*WORK ITEM*. The entries below are to be copied exactly, with nothing left out.

*EXCERPTED DATA*.
%%

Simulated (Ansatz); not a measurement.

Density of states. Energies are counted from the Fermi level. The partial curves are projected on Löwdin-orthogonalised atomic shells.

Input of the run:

%%

*YOUR SOLUTION*.
Simulated (Ansatz); not a measurement.

Density of states. Energies are counted from the Fermi level. The partial curves are projected on Löwdin-orthogonalised atomic shells.

Input of the run:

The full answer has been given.